#### DATA UNDER STUDY
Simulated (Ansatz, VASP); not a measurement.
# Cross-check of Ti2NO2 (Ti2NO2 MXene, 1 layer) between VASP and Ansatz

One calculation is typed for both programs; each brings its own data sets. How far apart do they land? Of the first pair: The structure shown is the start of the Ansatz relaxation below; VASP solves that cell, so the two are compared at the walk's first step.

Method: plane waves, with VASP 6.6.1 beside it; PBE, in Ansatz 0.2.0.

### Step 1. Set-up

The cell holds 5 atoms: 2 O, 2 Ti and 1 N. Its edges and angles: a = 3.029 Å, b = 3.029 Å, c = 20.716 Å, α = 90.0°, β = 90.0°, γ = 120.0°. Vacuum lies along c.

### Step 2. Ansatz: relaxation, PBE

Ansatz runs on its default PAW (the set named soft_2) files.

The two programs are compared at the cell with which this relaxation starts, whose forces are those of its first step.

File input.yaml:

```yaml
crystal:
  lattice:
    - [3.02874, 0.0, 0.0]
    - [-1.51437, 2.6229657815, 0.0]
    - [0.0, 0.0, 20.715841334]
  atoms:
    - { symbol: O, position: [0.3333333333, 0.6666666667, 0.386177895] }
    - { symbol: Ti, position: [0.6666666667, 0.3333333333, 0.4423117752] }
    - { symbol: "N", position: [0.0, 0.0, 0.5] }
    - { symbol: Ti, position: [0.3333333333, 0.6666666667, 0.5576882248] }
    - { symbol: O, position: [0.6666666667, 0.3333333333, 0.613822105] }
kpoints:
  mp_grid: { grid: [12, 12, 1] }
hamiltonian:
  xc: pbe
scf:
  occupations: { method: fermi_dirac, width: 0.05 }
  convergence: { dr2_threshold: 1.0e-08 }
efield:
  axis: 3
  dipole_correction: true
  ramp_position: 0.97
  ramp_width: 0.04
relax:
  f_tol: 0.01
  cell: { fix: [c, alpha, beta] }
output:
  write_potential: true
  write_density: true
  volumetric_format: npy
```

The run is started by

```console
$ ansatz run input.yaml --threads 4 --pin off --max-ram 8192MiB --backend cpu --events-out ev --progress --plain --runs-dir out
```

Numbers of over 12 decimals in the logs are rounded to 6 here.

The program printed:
########

» ASSIGNMENT
Repeat, character for character, the lines of the material above from the line with "The cell holds" through the line with "Ansatz runs on".

» RESPONSE AREA
The cell holds 5 atoms: 2 O, 2 Ti and 1 N. Its edges and angles: a = 3.029 Å, b = 3.029 Å, c = 20.716 Å, α = 90.0°, β = 90.0°, γ = 120.0°. Vacuum lies along c.

### Step 2. Ansatz: relaxation, PBE

Ansatz runs on its default PAW (the set named soft_2) files.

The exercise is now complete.